### Work item
Line by line, return the data exactly as shown.

### Data records
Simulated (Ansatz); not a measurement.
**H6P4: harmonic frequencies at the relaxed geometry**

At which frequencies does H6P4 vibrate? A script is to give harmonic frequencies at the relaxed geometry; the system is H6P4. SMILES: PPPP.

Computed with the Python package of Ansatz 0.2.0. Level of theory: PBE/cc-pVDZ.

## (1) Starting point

### Response
Simulated (Ansatz); not a measurement.
**H6P4: harmonic frequencies at the relaxed geometry**

At which frequencies does H6P4 vibrate? A script is to give harmonic frequencies at the relaxed geometry; the system is H6P4. SMILES: PPPP.

Computed with the Python package of Ansatz 0.2.0. Level of theory: PBE/cc-pVDZ.

## (1) Starting point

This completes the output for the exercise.